━━━━━ Material supplied ━━━━━

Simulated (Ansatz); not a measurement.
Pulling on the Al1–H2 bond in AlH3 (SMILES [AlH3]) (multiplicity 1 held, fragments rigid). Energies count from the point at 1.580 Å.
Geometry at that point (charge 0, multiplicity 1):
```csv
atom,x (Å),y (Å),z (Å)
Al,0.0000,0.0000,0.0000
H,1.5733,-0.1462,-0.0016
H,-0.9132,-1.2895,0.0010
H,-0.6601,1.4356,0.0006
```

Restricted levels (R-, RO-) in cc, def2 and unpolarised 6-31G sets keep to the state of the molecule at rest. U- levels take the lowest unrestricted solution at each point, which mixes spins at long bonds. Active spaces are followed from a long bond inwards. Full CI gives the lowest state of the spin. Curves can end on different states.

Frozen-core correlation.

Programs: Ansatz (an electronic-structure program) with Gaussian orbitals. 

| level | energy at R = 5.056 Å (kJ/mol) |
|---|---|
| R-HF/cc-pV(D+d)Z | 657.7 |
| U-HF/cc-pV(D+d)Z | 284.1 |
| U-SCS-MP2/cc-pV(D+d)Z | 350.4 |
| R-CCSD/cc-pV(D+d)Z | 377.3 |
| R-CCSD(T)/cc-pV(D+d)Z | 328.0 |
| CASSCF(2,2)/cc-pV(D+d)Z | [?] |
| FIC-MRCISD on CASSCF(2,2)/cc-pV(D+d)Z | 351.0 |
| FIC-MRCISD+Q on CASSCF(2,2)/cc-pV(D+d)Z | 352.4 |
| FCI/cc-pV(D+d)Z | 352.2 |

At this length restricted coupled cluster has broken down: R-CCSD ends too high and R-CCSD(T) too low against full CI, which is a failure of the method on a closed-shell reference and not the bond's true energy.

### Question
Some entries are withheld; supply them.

━━━━━

Work request: Every line above is to be transcribed exactly, with nothing missed.

Written response:
Simulated (Ansatz); not a measurement.
Pulling on the Al1–H2 bond in AlH3 (SMILES [AlH3]) (multiplicity 1 held, fragments rigid). Energies count from the point at 1.580 Å.
Geometry at that point (charge 0, multiplicity 1):
```csv
atom,x (Å),y (Å),z (Å)
Al,0.0000,0.0000,0.0000
H,1.5733,-0.1462,-0.0016
H,-0.9132,-1.2895,0.0010
H,-0.6601,1.4356,0.0006
```

Restricted levels (R-, RO-) in cc, def2 and unpolarised 6-31G sets keep to the state of the molecule at rest. U- levels take the lowest unrestricted solution at each point, which mixes spins at long bonds. Active spaces are followed from a long bond inwards. Full CI gives the lowest state of the spin. Curves can end on different states.

Frozen-core correlation.

Programs: Ansatz (an electronic-structure program) with Gaussian orbitals. 

| level | energy at R = 5.056 Å (kJ/mol) |
|---|---|
| R-HF/cc-pV(D+d)Z | 657.7 |
| U-HF/cc-pV(D+d)Z | 284.1 |
| U-SCS-MP2/cc-pV(D+d)Z | 350.4 |
| R-CCSD/cc-pV(D+d)Z | 377.3 |
| R-CCSD(T)/cc-pV(D+d)Z | 328.0 |
| CASSCF(2,2)/cc-pV(D+d)Z | [?] |
| FIC-MRCISD on CASSCF(2,2)/cc-pV(D+d)Z | 351.0 |
| FIC-MRCISD+Q on CASSCF(2,2)/cc-pV(D+d)Z | 352.4 |
| FCI/cc-pV(D+d)Z | 352.2 |

At this length restricted coupled cluster has broken down: R-CCSD ends too high and R-CCSD(T) too low against full CI, which is a failure of the method on a closed-shell reference and not the bond's true energy.

### Question
Some entries are withheld; supply them.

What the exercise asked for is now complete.